* GIVEN DATA *
+ + + + +
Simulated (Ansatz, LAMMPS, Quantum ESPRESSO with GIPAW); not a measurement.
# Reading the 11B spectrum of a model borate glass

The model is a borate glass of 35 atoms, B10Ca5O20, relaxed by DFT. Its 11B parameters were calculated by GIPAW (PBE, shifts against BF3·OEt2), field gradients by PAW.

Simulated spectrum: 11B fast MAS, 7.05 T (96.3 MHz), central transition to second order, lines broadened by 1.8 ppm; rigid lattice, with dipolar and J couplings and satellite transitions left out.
+ + + + +

* BRIEF *
Above are some records; extract every one of them exactly.

* REPLY *
Simulated (Ansatz, LAMMPS, Quantum ESPRESSO with GIPAW); not a measurement.
# Reading the 11B spectrum of a model borate glass

The model is a borate glass of 35 atoms, B10Ca5O20, relaxed by DFT. Its 11B parameters were calculated by GIPAW (PBE, shifts against BF3·OEt2), field gradients by PAW.

Simulated spectrum: 11B fast MAS, 7.05 T (96.3 MHz), central transition to second order, lines broadened by 1.8 ppm; rigid lattice, with dipolar and J couplings and satellite transitions left out.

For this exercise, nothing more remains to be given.